*** Opening GIVEN DATA ***

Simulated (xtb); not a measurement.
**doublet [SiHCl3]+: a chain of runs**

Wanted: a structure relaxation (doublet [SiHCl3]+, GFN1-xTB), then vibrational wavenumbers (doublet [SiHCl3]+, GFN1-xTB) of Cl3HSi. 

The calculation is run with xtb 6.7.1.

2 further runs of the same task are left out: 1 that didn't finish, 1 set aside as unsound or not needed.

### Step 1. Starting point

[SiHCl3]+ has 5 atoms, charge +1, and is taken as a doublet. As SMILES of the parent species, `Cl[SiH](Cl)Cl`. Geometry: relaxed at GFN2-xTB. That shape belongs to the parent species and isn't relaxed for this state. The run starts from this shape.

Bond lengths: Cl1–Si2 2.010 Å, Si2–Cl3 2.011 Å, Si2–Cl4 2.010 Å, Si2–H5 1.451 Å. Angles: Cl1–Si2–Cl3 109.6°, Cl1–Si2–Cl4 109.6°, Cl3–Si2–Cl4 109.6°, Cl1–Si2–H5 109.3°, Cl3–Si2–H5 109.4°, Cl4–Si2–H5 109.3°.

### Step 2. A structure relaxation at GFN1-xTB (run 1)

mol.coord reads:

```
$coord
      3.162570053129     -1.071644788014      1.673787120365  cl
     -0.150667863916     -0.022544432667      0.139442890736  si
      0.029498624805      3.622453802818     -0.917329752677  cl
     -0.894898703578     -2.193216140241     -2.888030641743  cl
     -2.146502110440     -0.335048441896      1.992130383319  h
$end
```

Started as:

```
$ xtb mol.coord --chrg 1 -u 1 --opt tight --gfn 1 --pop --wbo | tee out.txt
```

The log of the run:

*** Closing GIVEN DATA ***

__WORK TASK__
Starting with the first line of the listing above and ending with the line that holds "2 further runs", return those lines exactly as written, both included.

__WRITTEN ANSWER__
Simulated (xtb); not a measurement.
**doublet [SiHCl3]+: a chain of runs**

Wanted: a structure relaxation (doublet [SiHCl3]+, GFN1-xTB), then vibrational wavenumbers (doublet [SiHCl3]+, GFN1-xTB) of Cl3HSi. 

The calculation is run with xtb 6.7.1.

2 further runs of the same task are left out: 1 that didn't finish, 1 set aside as unsound or not needed.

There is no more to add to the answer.